Work order: Where the records below show a line containing "## Time step (fs)", start copying; end with the line containing "(GPa) | Time (s) |", and copy it too.

Data extract:
- - - - -

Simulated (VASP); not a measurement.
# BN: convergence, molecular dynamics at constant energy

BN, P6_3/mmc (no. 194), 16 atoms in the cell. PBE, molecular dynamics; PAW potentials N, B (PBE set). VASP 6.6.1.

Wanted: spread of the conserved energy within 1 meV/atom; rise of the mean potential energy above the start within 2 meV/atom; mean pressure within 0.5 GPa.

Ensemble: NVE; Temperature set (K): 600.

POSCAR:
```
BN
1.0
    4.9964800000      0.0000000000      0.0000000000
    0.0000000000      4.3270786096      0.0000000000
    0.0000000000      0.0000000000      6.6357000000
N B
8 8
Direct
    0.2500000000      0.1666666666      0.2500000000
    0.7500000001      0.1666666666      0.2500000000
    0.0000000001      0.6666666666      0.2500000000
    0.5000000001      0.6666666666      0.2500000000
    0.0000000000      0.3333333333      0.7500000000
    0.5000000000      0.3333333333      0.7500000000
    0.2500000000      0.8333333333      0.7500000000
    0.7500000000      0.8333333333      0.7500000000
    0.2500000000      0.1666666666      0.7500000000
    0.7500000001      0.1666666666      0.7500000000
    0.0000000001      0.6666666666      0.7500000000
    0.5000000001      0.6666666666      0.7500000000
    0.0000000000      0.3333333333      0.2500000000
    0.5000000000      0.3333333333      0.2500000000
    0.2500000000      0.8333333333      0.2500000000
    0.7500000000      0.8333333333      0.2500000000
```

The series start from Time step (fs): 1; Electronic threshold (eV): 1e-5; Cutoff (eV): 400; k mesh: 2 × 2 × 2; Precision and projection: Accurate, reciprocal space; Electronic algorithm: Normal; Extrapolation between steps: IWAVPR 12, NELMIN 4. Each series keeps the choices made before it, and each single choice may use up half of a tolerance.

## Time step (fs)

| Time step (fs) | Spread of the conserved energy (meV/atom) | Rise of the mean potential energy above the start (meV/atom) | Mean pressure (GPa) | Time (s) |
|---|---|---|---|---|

- - - - -

Result:
## Time step (fs)

| Time step (fs) | Spread of the conserved energy (meV/atom) | Rise of the mean potential energy above the start (meV/atom) | Mean pressure (GPa) | Time (s) |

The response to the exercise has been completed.